• _ENTRIES SHOWN_
++++++++
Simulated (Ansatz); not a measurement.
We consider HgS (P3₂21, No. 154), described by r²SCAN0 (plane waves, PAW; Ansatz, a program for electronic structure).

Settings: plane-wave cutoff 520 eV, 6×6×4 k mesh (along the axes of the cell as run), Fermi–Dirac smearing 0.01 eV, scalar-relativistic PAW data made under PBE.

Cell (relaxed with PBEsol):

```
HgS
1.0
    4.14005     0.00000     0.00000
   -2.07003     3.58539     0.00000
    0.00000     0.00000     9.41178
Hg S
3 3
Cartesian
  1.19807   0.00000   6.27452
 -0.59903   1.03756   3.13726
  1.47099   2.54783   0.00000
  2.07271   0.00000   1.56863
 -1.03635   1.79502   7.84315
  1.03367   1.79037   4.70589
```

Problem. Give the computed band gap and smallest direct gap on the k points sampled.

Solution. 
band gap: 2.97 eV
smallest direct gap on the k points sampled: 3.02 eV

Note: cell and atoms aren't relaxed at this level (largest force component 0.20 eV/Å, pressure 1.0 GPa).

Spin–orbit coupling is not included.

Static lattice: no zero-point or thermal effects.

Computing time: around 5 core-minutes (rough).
++++++++

• _REQUIRED ACTION_
Using the material above, write out each entry again with nothing changed.

• _SOLUTION_
Simulated (Ansatz); not a measurement.
We consider HgS (P3₂21, No. 154), described by r²SCAN0 (plane waves, PAW; Ansatz, a program for electronic structure).

Settings: plane-wave cutoff 520 eV, 6×6×4 k mesh (along the axes of the cell as run), Fermi–Dirac smearing 0.01 eV, scalar-relativistic PAW data made under PBE.

Cell (relaxed with PBEsol):

```
HgS
1.0
    4.14005     0.00000     0.00000
   -2.07003     3.58539     0.00000
    0.00000     0.00000     9.41178
Hg S
3 3
Cartesian
  1.19807   0.00000   6.27452
 -0.59903   1.03756   3.13726
  1.47099   2.54783   0.00000
  2.07271   0.00000   1.56863
 -1.03635   1.79502   7.84315
  1.03367   1.79037   4.70589
```

Problem. Give the computed band gap and smallest direct gap on the k points sampled.

Solution. 
band gap: 2.97 eV
smallest direct gap on the k points sampled: 3.02 eV

Note: cell and atoms aren't relaxed at this level (largest force component 0.20 eV/Å, pressure 1.0 GPa).

Spin–orbit coupling is not included.

Static lattice: no zero-point or thermal effects.

Computing time: around 5 core-minutes (rough).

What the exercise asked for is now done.